§ **LISTED ENTRIES**
== Segment start ==
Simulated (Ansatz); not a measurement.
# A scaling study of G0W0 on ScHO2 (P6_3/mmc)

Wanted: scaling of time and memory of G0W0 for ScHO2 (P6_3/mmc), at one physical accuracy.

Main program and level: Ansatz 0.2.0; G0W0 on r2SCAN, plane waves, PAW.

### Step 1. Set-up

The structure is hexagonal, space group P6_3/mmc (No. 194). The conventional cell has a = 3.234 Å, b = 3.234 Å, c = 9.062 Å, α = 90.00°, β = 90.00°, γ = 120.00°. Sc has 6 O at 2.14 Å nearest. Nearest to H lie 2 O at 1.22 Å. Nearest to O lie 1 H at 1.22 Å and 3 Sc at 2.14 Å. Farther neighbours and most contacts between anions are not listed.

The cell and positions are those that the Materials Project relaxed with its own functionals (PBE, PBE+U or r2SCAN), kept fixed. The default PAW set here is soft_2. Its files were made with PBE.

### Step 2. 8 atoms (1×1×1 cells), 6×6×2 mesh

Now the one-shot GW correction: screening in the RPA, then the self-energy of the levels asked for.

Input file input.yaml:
== Segment end ==

Exactly as they stand, set down the lines from the top of the data through the line with "Now the one-shot".

§ **TASK RESPONSE**
Simulated (Ansatz); not a measurement.
# A scaling study of G0W0 on ScHO2 (P6_3/mmc)

Wanted: scaling of time and memory of G0W0 for ScHO2 (P6_3/mmc), at one physical accuracy.

Main program and level: Ansatz 0.2.0; G0W0 on r2SCAN, plane waves, PAW.

### Step 1. Set-up

The structure is hexagonal, space group P6_3/mmc (No. 194). The conventional cell has a = 3.234 Å, b = 3.234 Å, c = 9.062 Å, α = 90.00°, β = 90.00°, γ = 120.00°. Sc has 6 O at 2.14 Å nearest. Nearest to H lie 2 O at 1.22 Å. Nearest to O lie 1 H at 1.22 Å and 3 Sc at 2.14 Å. Farther neighbours and most contacts between anions are not listed.

The cell and positions are those that the Materials Project relaxed with its own functionals (PBE, PBE+U or r2SCAN), kept fixed. The default PAW set here is soft_2. Its files were made with PBE.

### Step 2. 8 atoms (1×1×1 cells), 6×6×2 mesh

Now the one-shot GW correction: screening in the RPA, then the self-energy of the levels asked for.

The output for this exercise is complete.